** Work item **
Your answer should be the lines from the start of the records through the line with "Lattice and positions", copied word for word.

..........

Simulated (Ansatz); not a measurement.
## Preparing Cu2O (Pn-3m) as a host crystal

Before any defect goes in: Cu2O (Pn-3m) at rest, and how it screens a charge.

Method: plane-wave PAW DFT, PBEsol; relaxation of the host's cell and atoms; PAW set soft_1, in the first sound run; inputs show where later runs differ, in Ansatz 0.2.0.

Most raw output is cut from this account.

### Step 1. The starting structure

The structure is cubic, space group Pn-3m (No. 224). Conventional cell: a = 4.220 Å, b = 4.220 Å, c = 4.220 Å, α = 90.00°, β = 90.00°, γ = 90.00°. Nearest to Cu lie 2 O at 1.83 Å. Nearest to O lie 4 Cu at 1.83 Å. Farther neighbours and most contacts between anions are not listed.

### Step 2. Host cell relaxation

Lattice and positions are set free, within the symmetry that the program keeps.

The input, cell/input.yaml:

..........

** Answer area **
Simulated (Ansatz); not a measurement.
## Preparing Cu2O (Pn-3m) as a host crystal

Before any defect goes in: Cu2O (Pn-3m) at rest, and how it screens a charge.

Method: plane-wave PAW DFT, PBEsol; relaxation of the host's cell and atoms; PAW set soft_1, in the first sound run; inputs show where later runs differ, in Ansatz 0.2.0.

Most raw output is cut from this account.

### Step 1. The starting structure

The structure is cubic, space group Pn-3m (No. 224). Conventional cell: a = 4.220 Å, b = 4.220 Å, c = 4.220 Å, α = 90.00°, β = 90.00°, γ = 90.00°. Nearest to Cu lie 2 O at 1.83 Å. Nearest to O lie 4 Cu at 1.83 Å. Farther neighbours and most contacts between anions are not listed.

### Step 2. Host cell relaxation

Lattice and positions are set free, within the symmetry that the program keeps.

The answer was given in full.